**WORK ORDER**. Copy each line of the records below, from the first through the one that contains "The start of", exactly as written.

**RECORDS SHOWN**.
- Opening Delimiter -
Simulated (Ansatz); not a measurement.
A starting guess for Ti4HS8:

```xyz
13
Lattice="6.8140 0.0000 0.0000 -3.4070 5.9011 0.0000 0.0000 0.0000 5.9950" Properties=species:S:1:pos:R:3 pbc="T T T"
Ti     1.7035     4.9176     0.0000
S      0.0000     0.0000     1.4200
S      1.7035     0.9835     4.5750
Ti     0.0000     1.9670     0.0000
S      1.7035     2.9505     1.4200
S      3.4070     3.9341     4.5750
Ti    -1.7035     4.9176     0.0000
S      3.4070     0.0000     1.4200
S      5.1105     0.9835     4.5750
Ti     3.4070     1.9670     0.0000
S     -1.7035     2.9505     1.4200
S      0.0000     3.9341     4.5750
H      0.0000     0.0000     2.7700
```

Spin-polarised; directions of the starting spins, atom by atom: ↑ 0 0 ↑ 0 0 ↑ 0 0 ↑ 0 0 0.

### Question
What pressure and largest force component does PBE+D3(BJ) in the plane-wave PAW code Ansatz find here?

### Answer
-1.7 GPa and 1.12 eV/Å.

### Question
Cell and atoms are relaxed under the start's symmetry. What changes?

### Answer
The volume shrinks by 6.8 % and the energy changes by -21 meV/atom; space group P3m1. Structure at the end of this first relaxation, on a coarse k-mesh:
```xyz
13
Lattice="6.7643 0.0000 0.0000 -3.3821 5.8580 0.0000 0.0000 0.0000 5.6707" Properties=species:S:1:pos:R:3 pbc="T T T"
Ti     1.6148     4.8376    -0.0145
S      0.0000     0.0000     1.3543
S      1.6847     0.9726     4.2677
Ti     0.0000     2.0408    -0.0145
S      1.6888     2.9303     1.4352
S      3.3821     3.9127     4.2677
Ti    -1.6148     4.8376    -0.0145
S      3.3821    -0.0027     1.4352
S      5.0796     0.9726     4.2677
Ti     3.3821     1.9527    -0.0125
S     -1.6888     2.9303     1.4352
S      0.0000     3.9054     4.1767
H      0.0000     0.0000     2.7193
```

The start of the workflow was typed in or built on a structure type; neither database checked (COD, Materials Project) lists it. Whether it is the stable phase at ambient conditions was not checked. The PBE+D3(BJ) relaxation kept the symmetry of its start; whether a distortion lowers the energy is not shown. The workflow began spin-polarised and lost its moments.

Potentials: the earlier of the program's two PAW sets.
- Closing Delimiter -

**SOLUTION**.
Simulated (Ansatz); not a measurement.
A starting guess for Ti4HS8:

```xyz
13
Lattice="6.8140 0.0000 0.0000 -3.4070 5.9011 0.0000 0.0000 0.0000 5.9950" Properties=species:S:1:pos:R:3 pbc="T T T"
Ti     1.7035     4.9176     0.0000
S      0.0000     0.0000     1.4200
S      1.7035     0.9835     4.5750
Ti     0.0000     1.9670     0.0000
S      1.7035     2.9505     1.4200
S      3.4070     3.9341     4.5750
Ti    -1.7035     4.9176     0.0000
S      3.4070     0.0000     1.4200
S      5.1105     0.9835     4.5750
Ti     3.4070     1.9670     0.0000
S     -1.7035     2.9505     1.4200
S      0.0000     3.9341     4.5750
H      0.0000     0.0000     2.7700
```

Spin-polarised; directions of the starting spins, atom by atom: ↑ 0 0 ↑ 0 0 ↑ 0 0 ↑ 0 0 0.

### Question
What pressure and largest force component does PBE+D3(BJ) in the plane-wave PAW code Ansatz find here?

### Answer
-1.7 GPa and 1.12 eV/Å.

### Question
Cell and atoms are relaxed under the start's symmetry. What changes?

### Answer
The volume shrinks by 6.8 % and the energy changes by -21 meV/atom; space group P3m1. Structure at the end of this first relaxation, on a coarse k-mesh:
```xyz
13
Lattice="6.7643 0.0000 0.0000 -3.3821 5.8580 0.0000 0.0000 0.0000 5.6707" Properties=species:S:1:pos:R:3 pbc="T T T"
Ti     1.6148     4.8376    -0.0145
S      0.0000     0.0000     1.3543
S      1.6847     0.9726     4.2677
Ti     0.0000     2.0408    -0.0145
S      1.6888     2.9303     1.4352
S      3.3821     3.9127     4.2677
Ti    -1.6148     4.8376    -0.0145
S      3.3821    -0.0027     1.4352
S      5.0796     0.9726     4.2677
Ti     3.3821     1.9527    -0.0125
S     -1.6888     2.9303     1.4352
S      0.0000     3.9054     4.1767
H      0.0000     0.0000     2.7193
```

The start of the workflow was typed in or built on a structure type; neither database checked (COD, Materials Project) lists it. Whether it is the stable phase at ambient conditions was not checked. The PBE+D3(BJ) relaxation kept the symmetry of its start; whether a distortion lowers the energy is not shown. The workflow began spin-polarised and lost its moments.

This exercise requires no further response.